> **Exercise**
Reproduce every line of the listing below exactly.

> **Data listing**
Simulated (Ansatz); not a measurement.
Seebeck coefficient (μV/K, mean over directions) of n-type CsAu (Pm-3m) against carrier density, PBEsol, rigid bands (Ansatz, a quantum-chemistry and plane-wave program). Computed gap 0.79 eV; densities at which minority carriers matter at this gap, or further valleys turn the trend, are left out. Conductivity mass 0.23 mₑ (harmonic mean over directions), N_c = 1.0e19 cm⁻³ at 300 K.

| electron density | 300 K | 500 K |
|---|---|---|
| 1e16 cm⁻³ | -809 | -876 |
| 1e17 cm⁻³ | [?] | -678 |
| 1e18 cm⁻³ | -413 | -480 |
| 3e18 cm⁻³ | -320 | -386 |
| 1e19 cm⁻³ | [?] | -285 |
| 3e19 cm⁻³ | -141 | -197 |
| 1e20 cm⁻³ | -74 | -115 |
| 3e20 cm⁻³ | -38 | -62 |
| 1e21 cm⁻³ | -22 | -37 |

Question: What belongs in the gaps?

> **Exercise solution**
Simulated (Ansatz); not a measurement.
Seebeck coefficient (μV/K, mean over directions) of n-type CsAu (Pm-3m) against carrier density, PBEsol, rigid bands (Ansatz, a quantum-chemistry and plane-wave program). Computed gap 0.79 eV; densities at which minority carriers matter at this gap, or further valleys turn the trend, are left out. Conductivity mass 0.23 mₑ (harmonic mean over directions), N_c = 1.0e19 cm⁻³ at 300 K.

| electron density | 300 K | 500 K |
|---|---|---|
| 1e16 cm⁻³ | -809 | -876 |
| 1e17 cm⁻³ | [?] | -678 |
| 1e18 cm⁻³ | -413 | -480 |
| 3e18 cm⁻³ | -320 | -386 |
| 1e19 cm⁻³ | [?] | -285 |
| 3e19 cm⁻³ | -141 | -197 |
| 1e20 cm⁻³ | -74 | -115 |
| 3e20 cm⁻³ | -38 | -62 |
| 1e21 cm⁻³ | -22 | -37 |

Question: What belongs in the gaps?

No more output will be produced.